__Available data__.
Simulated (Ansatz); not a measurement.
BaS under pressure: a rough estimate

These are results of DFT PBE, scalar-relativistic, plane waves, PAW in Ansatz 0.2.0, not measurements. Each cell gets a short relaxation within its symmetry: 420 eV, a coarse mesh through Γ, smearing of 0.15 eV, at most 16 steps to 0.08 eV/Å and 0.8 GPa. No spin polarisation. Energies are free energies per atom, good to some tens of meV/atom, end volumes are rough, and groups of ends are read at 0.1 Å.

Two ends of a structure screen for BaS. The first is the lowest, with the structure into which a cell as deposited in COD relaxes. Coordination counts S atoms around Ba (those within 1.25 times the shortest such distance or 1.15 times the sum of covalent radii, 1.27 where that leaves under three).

__Exercise__. While keeping every line the same, please copy out all the records.

__Exercise solution__.
Simulated (Ansatz); not a measurement.
BaS under pressure: a rough estimate

These are results of DFT PBE, scalar-relativistic, plane waves, PAW in Ansatz 0.2.0, not measurements. Each cell gets a short relaxation within its symmetry: 420 eV, a coarse mesh through Γ, smearing of 0.15 eV, at most 16 steps to 0.08 eV/Å and 0.8 GPa. No spin polarisation. Energies are free energies per atom, good to some tens of meV/atom, end volumes are rough, and groups of ends are read at 0.1 Å.

Two ends of a structure screen for BaS. The first is the lowest, with the structure into which a cell as deposited in COD relaxes. Coordination counts S atoms around Ba (those within 1.25 times the shortest such distance or 1.15 times the sum of covalent radii, 1.27 where that leaves under three).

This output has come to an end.